=== Begin Enclosure ===

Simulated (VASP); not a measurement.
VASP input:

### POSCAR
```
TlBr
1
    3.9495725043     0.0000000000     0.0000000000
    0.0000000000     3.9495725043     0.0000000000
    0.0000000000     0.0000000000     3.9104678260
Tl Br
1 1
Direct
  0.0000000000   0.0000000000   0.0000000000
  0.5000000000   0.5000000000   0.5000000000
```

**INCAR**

=== End Enclosure ===

Work instruction:
Each record must be repeated exactly as it appears above.

Expected answer:
Simulated (VASP); not a measurement.
VASP input:

### POSCAR
```
TlBr
1
    3.9495725043     0.0000000000     0.0000000000
    0.0000000000     3.9495725043     0.0000000000
    0.0000000000     0.0000000000     3.9104678260
Tl Br
1 1
Direct
  0.0000000000   0.0000000000   0.0000000000
  0.5000000000   0.5000000000   0.5000000000
```

**INCAR**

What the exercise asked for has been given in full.